**WORK ITEM**
Within the entries below, the lines from the one with "# A powder scan of BeCd3" through the one with "Simulated profile: kinematic" are to be set down exactly, both ends kept.

**DATA UNDER STUDY**

══════════════════════════════

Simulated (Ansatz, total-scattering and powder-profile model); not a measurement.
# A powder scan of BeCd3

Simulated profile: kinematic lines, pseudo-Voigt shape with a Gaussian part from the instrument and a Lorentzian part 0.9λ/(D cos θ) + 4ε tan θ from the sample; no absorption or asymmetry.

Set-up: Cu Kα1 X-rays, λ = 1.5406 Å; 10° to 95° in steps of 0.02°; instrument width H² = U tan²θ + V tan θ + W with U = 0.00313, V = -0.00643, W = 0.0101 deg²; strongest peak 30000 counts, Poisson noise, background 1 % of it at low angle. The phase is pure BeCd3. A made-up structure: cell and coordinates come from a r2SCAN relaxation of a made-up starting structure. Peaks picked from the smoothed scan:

══════════════════════════════

**EXPECTED ANSWER**
# A powder scan of BeCd3

Simulated profile: kinematic lines, pseudo-Voigt shape with a Gaussian part from the instrument and a Lorentzian part 0.9λ/(D cos θ) + 4ε tan θ from the sample; no absorption or asymmetry.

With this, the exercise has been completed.